• **Required action**
Print the records below exactly; all of them are needed.

• **Data supplied**
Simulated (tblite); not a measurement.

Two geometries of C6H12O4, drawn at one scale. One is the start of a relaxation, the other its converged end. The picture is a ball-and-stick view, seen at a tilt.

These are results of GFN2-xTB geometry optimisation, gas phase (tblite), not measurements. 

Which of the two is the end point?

• **Task solution**
Simulated (tblite); not a measurement.

Two geometries of C6H12O4, drawn at one scale. One is the start of a relaxation, the other its converged end. The picture is a ball-and-stick view, seen at a tilt.

These are results of GFN2-xTB geometry optimisation, gas phase (tblite), not measurements. 

Which of the two is the end point?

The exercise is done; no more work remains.